○ ○ ○ ○ ○ ○ ○
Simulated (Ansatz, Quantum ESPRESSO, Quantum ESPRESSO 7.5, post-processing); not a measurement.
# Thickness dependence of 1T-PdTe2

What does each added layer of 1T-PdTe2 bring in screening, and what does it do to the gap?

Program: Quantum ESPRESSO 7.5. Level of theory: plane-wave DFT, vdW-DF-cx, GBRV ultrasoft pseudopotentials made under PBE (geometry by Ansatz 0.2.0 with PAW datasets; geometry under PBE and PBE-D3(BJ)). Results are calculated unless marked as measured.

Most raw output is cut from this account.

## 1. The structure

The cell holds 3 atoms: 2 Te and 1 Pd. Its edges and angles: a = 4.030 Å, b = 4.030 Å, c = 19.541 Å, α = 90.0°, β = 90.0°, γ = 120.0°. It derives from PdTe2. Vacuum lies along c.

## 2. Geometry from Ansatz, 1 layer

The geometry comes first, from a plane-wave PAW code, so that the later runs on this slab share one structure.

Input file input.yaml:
○ ○ ○ ○ ○ ○ ○

▸ **ACTIVITY**
Please print the full listing shown above, exactly as it appears.

▸ **EXERCISE SOLUTION**
Simulated (Ansatz, Quantum ESPRESSO, Quantum ESPRESSO 7.5, post-processing); not a measurement.
# Thickness dependence of 1T-PdTe2

What does each added layer of 1T-PdTe2 bring in screening, and what does it do to the gap?

Program: Quantum ESPRESSO 7.5. Level of theory: plane-wave DFT, vdW-DF-cx, GBRV ultrasoft pseudopotentials made under PBE (geometry by Ansatz 0.2.0 with PAW datasets; geometry under PBE and PBE-D3(BJ)). Results are calculated unless marked as measured.

Most raw output is cut from this account.

## 1. The structure

The cell holds 3 atoms: 2 Te and 1 Pd. Its edges and angles: a = 4.030 Å, b = 4.030 Å, c = 19.541 Å, α = 90.0°, β = 90.0°, γ = 120.0°. It derives from PdTe2. Vacuum lies along c.

## 2. Geometry from Ansatz, 1 layer

The geometry comes first, from a plane-wave PAW code, so that the later runs on this slab share one structure.

Input file input.yaml:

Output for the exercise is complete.